####

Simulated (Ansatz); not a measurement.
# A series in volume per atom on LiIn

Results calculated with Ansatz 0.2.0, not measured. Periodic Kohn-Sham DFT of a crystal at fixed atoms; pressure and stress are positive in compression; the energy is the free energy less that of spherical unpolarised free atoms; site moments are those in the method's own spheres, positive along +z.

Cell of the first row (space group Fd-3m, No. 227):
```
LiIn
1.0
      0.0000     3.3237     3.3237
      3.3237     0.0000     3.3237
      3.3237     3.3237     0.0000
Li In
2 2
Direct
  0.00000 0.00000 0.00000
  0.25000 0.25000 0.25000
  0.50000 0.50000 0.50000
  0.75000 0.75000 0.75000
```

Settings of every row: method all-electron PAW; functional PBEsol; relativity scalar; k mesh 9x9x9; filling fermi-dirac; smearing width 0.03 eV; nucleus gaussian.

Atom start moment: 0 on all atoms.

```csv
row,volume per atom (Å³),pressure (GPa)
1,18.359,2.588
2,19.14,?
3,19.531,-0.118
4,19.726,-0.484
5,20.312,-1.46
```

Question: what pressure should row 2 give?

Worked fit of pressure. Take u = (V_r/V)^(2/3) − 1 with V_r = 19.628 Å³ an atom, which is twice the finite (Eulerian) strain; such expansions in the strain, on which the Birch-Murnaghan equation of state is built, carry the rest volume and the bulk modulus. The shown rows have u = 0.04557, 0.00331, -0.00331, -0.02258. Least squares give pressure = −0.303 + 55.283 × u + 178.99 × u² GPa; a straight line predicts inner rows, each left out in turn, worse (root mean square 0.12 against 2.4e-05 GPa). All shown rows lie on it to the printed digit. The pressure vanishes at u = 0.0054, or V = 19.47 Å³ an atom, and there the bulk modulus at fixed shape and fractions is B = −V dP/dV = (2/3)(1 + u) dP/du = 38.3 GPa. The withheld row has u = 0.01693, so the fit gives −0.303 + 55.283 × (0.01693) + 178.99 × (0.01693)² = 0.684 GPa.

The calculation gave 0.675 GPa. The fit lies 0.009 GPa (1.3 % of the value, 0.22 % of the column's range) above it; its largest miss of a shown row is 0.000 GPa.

####

ACTIVITY. Copy the lines above exactly. Start with the line containing "Cell of the", end with the line containing "Question: what pressure should row 2 give?", and include both.

EXERCISE ANSWER.
Cell of the first row (space group Fd-3m, No. 227):
```
LiIn
1.0
      0.0000     3.3237     3.3237
      3.3237     0.0000     3.3237
      3.3237     3.3237     0.0000
Li In
2 2
Direct
  0.00000 0.00000 0.00000
  0.25000 0.25000 0.25000
  0.50000 0.50000 0.50000
  0.75000 0.75000 0.75000
```

Settings of every row: method all-electron PAW; functional PBEsol; relativity scalar; k mesh 9x9x9; filling fermi-dirac; smearing width 0.03 eV; nucleus gaussian.

Atom start moment: 0 on all atoms.

```csv
row,volume per atom (Å³),pressure (GPa)
1,18.359,2.588
2,19.14,?
3,19.531,-0.118
4,19.726,-0.484
5,20.312,-1.46
```

Question: what pressure should row 2 give?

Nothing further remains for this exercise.